- **Provided material**:
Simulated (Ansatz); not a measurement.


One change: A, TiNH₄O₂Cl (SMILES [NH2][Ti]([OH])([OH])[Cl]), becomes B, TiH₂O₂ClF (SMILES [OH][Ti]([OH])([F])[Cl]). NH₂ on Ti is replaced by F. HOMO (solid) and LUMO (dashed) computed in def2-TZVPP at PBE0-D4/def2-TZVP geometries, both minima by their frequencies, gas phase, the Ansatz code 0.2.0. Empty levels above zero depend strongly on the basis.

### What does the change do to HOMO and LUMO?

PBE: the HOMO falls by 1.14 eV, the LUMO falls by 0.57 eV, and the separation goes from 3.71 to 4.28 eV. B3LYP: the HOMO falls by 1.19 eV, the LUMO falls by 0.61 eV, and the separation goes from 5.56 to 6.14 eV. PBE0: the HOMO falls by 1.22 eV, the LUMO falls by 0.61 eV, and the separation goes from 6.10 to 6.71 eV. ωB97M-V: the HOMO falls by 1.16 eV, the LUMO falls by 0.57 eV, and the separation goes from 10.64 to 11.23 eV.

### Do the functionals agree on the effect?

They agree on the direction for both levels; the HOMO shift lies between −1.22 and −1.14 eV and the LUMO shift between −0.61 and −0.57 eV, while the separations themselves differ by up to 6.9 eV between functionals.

- **Assigned task**:
Look above for the line with "### What does the change do to HOMO and LUMO?"; retype exactly that line, every line after it up to the line with "### Do the functionals agree on the effect?", and that line too, nothing else.

- **Exercise response**:
### What does the change do to HOMO and LUMO?

PBE: the HOMO falls by 1.14 eV, the LUMO falls by 0.57 eV, and the separation goes from 3.71 to 4.28 eV. B3LYP: the HOMO falls by 1.19 eV, the LUMO falls by 0.61 eV, and the separation goes from 5.56 to 6.14 eV. PBE0: the HOMO falls by 1.22 eV, the LUMO falls by 0.61 eV, and the separation goes from 6.10 to 6.71 eV. ωB97M-V: the HOMO falls by 1.16 eV, the LUMO falls by 0.57 eV, and the separation goes from 10.64 to 11.23 eV.

### Do the functionals agree on the effect?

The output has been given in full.